BRIEF — Without altering anything, repeat each of the records.

==================================================

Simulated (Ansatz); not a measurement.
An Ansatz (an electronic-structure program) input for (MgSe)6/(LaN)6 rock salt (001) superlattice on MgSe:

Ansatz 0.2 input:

==================================================

EXERCISE ANSWER —
Simulated (Ansatz); not a measurement.
An Ansatz (an electronic-structure program) input for (MgSe)6/(LaN)6 rock salt (001) superlattice on MgSe:

Ansatz 0.2 input:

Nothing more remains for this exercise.